• **ASSIGNED TASK**
The records come next. Copy all of them exactly.

• **DATA EXTRACT**
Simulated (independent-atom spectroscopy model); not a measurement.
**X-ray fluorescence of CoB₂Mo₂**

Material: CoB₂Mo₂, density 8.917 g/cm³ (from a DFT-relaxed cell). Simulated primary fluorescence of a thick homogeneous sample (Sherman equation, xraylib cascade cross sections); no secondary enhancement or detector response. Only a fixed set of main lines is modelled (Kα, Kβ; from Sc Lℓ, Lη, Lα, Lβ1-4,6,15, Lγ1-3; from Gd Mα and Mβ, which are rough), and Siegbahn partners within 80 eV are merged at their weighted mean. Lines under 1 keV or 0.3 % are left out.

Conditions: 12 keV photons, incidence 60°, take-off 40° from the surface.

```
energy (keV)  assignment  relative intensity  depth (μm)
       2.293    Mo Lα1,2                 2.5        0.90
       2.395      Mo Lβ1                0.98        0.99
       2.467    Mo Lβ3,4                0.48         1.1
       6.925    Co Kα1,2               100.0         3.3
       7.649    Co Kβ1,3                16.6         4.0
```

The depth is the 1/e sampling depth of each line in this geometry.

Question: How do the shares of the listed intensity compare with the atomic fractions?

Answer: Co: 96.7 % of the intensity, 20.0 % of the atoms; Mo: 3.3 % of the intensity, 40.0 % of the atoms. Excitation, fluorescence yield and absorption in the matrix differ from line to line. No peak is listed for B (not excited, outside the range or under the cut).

• **RESPONSE AREA**
Simulated (independent-atom spectroscopy model); not a measurement.
**X-ray fluorescence of CoB₂Mo₂**

Material: CoB₂Mo₂, density 8.917 g/cm³ (from a DFT-relaxed cell). Simulated primary fluorescence of a thick homogeneous sample (Sherman equation, xraylib cascade cross sections); no secondary enhancement or detector response. Only a fixed set of main lines is modelled (Kα, Kβ; from Sc Lℓ, Lη, Lα, Lβ1-4,6,15, Lγ1-3; from Gd Mα and Mβ, which are rough), and Siegbahn partners within 80 eV are merged at their weighted mean. Lines under 1 keV or 0.3 % are left out.

Conditions: 12 keV photons, incidence 60°, take-off 40° from the surface.

```
energy (keV)  assignment  relative intensity  depth (μm)
       2.293    Mo Lα1,2                 2.5        0.90
       2.395      Mo Lβ1                0.98        0.99
       2.467    Mo Lβ3,4                0.48         1.1
       6.925    Co Kα1,2               100.0         3.3
       7.649    Co Kβ1,3                16.6         4.0
```

The depth is the 1/e sampling depth of each line in this geometry.

Question: How do the shares of the listed intensity compare with the atomic fractions?

Answer: Co: 96.7 % of the intensity, 20.0 % of the atoms; Mo: 3.3 % of the intensity, 40.0 % of the atoms. Excitation, fluorescence yield and absorption in the matrix differ from line to line. No peak is listed for B (not excited, outside the range or under the cut).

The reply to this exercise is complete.